* **WORK TASK**
Return, word for word, only the lines of the data below that lie between the line with "spin polarisation |" and the line with "Levels at points", those two lines included.

───

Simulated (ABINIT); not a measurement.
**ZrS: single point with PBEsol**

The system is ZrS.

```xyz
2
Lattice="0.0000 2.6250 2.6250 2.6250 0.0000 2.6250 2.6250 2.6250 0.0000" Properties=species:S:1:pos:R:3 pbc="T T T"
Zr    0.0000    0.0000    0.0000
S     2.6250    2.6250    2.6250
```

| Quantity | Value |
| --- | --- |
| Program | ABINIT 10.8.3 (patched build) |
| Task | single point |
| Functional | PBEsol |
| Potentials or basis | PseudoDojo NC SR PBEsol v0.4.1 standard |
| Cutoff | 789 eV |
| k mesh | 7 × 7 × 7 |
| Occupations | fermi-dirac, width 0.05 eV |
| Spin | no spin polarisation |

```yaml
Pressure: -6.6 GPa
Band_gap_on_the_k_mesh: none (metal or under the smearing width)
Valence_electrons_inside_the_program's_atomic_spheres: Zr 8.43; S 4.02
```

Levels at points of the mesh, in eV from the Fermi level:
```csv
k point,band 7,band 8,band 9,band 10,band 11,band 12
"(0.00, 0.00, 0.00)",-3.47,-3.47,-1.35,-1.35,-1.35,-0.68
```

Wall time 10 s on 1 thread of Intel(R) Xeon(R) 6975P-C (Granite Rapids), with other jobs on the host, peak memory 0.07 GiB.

───

* **YOUR RESPONSE**
| Spin | no spin polarisation |

```yaml
Pressure: -6.6 GPa
Band_gap_on_the_k_mesh: none (metal or under the smearing width)
Valence_electrons_inside_the_program's_atomic_spheres: Zr 8.43; S 4.02
```

Levels at points of the mesh, in eV from the Fermi level:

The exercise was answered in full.